» Given information:
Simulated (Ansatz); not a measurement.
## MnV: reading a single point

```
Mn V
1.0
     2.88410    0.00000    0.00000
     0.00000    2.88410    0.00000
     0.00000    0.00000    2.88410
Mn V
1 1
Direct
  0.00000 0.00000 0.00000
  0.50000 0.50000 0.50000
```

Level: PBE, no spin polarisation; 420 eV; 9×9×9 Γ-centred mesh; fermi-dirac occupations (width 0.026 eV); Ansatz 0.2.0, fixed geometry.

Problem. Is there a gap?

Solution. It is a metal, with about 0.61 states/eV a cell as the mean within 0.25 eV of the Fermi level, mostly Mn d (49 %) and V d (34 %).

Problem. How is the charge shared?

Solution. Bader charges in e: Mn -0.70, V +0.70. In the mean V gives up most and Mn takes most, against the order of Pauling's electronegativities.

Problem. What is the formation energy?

» Assignment: Please output the full listing one more time, exactly.

» Result:
Simulated (Ansatz); not a measurement.
## MnV: reading a single point

```
Mn V
1.0
     2.88410    0.00000    0.00000
     0.00000    2.88410    0.00000
     0.00000    0.00000    2.88410
Mn V
1 1
Direct
  0.00000 0.00000 0.00000
  0.50000 0.50000 0.50000
```

Level: PBE, no spin polarisation; 420 eV; 9×9×9 Γ-centred mesh; fermi-dirac occupations (width 0.026 eV); Ansatz 0.2.0, fixed geometry.

Problem. Is there a gap?

Solution. It is a metal, with about 0.61 states/eV a cell as the mean within 0.25 eV of the Fermi level, mostly Mn d (49 %) and V d (34 %).

Problem. How is the charge shared?

Solution. Bader charges in e: Mn -0.70, V +0.70. In the mean V gives up most and Mn takes most, against the order of Pauling's electronegativities.

Problem. What is the formation energy?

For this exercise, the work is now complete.